■ Source data:
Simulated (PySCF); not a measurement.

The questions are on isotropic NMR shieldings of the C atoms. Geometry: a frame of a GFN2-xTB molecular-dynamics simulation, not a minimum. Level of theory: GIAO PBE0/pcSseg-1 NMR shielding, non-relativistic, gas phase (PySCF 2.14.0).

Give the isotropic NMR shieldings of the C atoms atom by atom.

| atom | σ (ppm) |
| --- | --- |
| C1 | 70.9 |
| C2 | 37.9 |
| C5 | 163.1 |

■ Work request:
Would you print exactly, and only, the lines of the data above from the line with "atom | σ (ppm) |" through the line with "C2 | 37.9 |", inclusive?

■ Answer box:
| atom | σ (ppm) |
| --- | --- |
| C1 | 70.9 |
| C2 | 37.9 |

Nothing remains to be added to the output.